» Action item: Transcribe every line of the entries exactly.

» Stored data:
------------------------------------------------

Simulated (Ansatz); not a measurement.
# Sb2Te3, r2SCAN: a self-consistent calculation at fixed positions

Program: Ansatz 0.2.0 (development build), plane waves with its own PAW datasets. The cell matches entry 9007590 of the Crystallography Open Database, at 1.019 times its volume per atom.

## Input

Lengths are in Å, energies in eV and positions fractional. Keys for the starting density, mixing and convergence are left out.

------------------------------------------------

» Response box:
Simulated (Ansatz); not a measurement.
# Sb2Te3, r2SCAN: a self-consistent calculation at fixed positions

Program: Ansatz 0.2.0 (development build), plane waves with its own PAW datasets. The cell matches entry 9007590 of the Crystallography Open Database, at 1.019 times its volume per atom.

## Input

Lengths are in Å, energies in eV and positions fractional. Keys for the starting density, mixing and convergence are left out.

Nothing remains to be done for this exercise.